• Requirement:
Set down each entry exactly as it stands, without altering a single character.

• Records shown:
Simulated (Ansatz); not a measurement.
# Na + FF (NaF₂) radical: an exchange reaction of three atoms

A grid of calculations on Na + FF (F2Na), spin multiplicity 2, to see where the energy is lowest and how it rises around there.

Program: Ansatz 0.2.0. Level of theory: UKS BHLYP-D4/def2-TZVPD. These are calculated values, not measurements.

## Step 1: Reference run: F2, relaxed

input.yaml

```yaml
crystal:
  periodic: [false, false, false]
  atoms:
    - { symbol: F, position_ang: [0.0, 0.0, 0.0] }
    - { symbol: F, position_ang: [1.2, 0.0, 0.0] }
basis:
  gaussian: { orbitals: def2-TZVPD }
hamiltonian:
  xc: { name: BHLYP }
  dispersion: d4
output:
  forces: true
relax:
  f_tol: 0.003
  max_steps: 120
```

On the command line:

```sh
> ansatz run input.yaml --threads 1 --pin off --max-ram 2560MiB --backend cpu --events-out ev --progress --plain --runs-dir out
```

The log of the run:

• Exercise output:
Simulated (Ansatz); not a measurement.
# Na + FF (NaF₂) radical: an exchange reaction of three atoms

A grid of calculations on Na + FF (F2Na), spin multiplicity 2, to see where the energy is lowest and how it rises around there.

Program: Ansatz 0.2.0. Level of theory: UKS BHLYP-D4/def2-TZVPD. These are calculated values, not measurements.

## Step 1: Reference run: F2, relaxed

input.yaml

```yaml
crystal:
  periodic: [false, false, false]
  atoms:
    - { symbol: F, position_ang: [0.0, 0.0, 0.0] }
    - { symbol: F, position_ang: [1.2, 0.0, 0.0] }
basis:
  gaussian: { orbitals: def2-TZVPD }
hamiltonian:
  xc: { name: BHLYP }
  dispersion: d4
output:
  forces: true
relax:
  f_tol: 0.003
  max_steps: 120
```

On the command line:

```sh
> ansatz run input.yaml --threads 1 --pin off --max-ram 2560MiB --backend cpu --events-out ev --progress --plain --runs-dir out
```

The log of the run:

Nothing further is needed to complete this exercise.